§ WORK ORDER
Please write out the listing beneath this sentence exactly, from its first line to the line with "A user runs", and stop there.

§ DATASET CONTENT
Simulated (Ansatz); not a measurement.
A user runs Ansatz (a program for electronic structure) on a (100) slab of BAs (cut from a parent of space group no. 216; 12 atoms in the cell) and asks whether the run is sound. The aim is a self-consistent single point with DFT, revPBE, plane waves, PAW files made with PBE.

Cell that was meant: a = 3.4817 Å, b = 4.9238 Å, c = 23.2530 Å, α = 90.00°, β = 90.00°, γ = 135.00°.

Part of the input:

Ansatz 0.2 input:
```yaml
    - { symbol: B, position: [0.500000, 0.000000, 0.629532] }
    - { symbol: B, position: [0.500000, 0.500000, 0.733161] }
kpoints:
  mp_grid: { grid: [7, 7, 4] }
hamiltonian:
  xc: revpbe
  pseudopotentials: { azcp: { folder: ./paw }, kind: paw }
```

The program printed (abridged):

§ EXERCISE RESPONSE
Simulated (Ansatz); not a measurement.
A user runs Ansatz (a program for electronic structure) on a (100) slab of BAs (cut from a parent of space group no. 216; 12 atoms in the cell) and asks whether the run is sound. The aim is a self-consistent single point with DFT, revPBE, plane waves, PAW files made with PBE.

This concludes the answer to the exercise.